WORK INSTRUCTION: Retype every record below exactly as it is written.

== EXTRACTED INFORMATION
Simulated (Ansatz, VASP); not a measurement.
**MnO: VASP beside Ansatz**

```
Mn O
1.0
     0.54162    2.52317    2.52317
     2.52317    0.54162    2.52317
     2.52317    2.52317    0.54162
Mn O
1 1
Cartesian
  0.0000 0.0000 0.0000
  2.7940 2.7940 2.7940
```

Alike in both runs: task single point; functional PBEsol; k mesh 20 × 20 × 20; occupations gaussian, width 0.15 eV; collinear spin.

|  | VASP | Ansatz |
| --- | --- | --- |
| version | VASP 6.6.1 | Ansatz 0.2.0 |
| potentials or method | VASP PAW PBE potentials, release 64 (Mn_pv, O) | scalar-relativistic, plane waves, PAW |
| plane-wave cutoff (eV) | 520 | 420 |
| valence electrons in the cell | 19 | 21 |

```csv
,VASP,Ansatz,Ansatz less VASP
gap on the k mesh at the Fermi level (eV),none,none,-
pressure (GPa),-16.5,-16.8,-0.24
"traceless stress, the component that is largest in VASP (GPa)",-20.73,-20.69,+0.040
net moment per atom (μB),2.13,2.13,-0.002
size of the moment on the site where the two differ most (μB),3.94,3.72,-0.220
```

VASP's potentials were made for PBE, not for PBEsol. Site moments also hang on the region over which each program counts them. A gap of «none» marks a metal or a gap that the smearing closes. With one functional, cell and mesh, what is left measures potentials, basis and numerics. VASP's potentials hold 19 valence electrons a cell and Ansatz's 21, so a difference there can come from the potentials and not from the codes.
====

EXPECTED ANSWER:
Simulated (Ansatz, VASP); not a measurement.
**MnO: VASP beside Ansatz**

```
Mn O
1.0
     0.54162    2.52317    2.52317
     2.52317    0.54162    2.52317
     2.52317    2.52317    0.54162
Mn O
1 1
Cartesian
  0.0000 0.0000 0.0000
  2.7940 2.7940 2.7940
```

Alike in both runs: task single point; functional PBEsol; k mesh 20 × 20 × 20; occupations gaussian, width 0.15 eV; collinear spin.

|  | VASP | Ansatz |
| --- | --- | --- |
| version | VASP 6.6.1 | Ansatz 0.2.0 |
| potentials or method | VASP PAW PBE potentials, release 64 (Mn_pv, O) | scalar-relativistic, plane waves, PAW |
| plane-wave cutoff (eV) | 520 | 420 |
| valence electrons in the cell | 19 | 21 |

```csv
,VASP,Ansatz,Ansatz less VASP
gap on the k mesh at the Fermi level (eV),none,none,-
pressure (GPa),-16.5,-16.8,-0.24
"traceless stress, the component that is largest in VASP (GPa)",-20.73,-20.69,+0.040
net moment per atom (μB),2.13,2.13,-0.002
size of the moment on the site where the two differ most (μB),3.94,3.72,-0.220
```

VASP's potentials were made for PBE, not for PBEsol. Site moments also hang on the region over which each program counts them. A gap of «none» marks a metal or a gap that the smearing closes. With one functional, cell and mesh, what is left measures potentials, basis and numerics. VASP's potentials hold 19 valence electrons a cell and Ansatz's 21, so a difference there can come from the potentials and not from the codes.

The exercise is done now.